#### Assignment
Repeat the records below exactly, beginning at the first line and finishing with the line that contains "Answer: gap on".

#### Material provided
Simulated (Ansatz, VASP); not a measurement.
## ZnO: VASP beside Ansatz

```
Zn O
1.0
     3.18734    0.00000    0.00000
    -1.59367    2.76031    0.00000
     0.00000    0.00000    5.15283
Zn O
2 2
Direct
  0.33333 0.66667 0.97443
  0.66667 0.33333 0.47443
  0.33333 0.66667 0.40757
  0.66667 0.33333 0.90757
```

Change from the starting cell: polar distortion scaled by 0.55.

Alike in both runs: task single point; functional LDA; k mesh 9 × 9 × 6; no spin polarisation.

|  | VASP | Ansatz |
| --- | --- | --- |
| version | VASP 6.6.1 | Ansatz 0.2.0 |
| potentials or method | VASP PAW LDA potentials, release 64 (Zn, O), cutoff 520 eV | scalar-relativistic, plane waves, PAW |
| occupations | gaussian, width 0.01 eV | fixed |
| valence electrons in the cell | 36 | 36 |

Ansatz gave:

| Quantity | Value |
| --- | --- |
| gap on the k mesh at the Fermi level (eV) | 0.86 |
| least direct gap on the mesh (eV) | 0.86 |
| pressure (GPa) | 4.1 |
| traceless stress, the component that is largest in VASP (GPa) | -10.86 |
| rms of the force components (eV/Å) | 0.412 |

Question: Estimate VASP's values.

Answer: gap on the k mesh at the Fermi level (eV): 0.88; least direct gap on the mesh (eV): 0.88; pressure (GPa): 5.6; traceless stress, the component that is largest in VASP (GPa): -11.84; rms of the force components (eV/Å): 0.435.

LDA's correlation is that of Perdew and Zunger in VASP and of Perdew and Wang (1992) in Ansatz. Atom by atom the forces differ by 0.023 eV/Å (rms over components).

#### Written solution
Simulated (Ansatz, VASP); not a measurement.
## ZnO: VASP beside Ansatz

```
Zn O
1.0
     3.18734    0.00000    0.00000
    -1.59367    2.76031    0.00000
     0.00000    0.00000    5.15283
Zn O
2 2
Direct
  0.33333 0.66667 0.97443
  0.66667 0.33333 0.47443
  0.33333 0.66667 0.40757
  0.66667 0.33333 0.90757
```

Change from the starting cell: polar distortion scaled by 0.55.

Alike in both runs: task single point; functional LDA; k mesh 9 × 9 × 6; no spin polarisation.

|  | VASP | Ansatz |
| --- | --- | --- |
| version | VASP 6.6.1 | Ansatz 0.2.0 |
| potentials or method | VASP PAW LDA potentials, release 64 (Zn, O), cutoff 520 eV | scalar-relativistic, plane waves, PAW |
| occupations | gaussian, width 0.01 eV | fixed |
| valence electrons in the cell | 36 | 36 |

Ansatz gave:

| Quantity | Value |
| --- | --- |
| gap on the k mesh at the Fermi level (eV) | 0.86 |
| least direct gap on the mesh (eV) | 0.86 |
| pressure (GPa) | 4.1 |
| traceless stress, the component that is largest in VASP (GPa) | -10.86 |
| rms of the force components (eV/Å) | 0.412 |

Question: Estimate VASP's values.

Answer: gap on the k mesh at the Fermi level (eV): 0.88; least direct gap on the mesh (eV): 0.88; pressure (GPa): 5.6; traceless stress, the component that is largest in VASP (GPa): -11.84; rms of the force components (eV/Å): 0.435.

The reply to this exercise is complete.